★ ★ ★ ★ ★
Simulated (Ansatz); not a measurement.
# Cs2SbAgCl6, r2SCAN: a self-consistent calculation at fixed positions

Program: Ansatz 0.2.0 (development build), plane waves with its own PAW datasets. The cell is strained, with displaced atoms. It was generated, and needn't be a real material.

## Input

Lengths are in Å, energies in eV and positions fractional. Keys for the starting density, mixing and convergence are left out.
★ ★ ★ ★ ★

BRIEF: Without leaving anything out, output all of the data above exactly.

REPLY:
Simulated (Ansatz); not a measurement.
# Cs2SbAgCl6, r2SCAN: a self-consistent calculation at fixed positions

Program: Ansatz 0.2.0 (development build), plane waves with its own PAW datasets. The cell is strained, with displaced atoms. It was generated, and needn't be a real material.

## Input

Lengths are in Å, energies in eV and positions fractional. Keys for the starting density, mixing and convergence are left out.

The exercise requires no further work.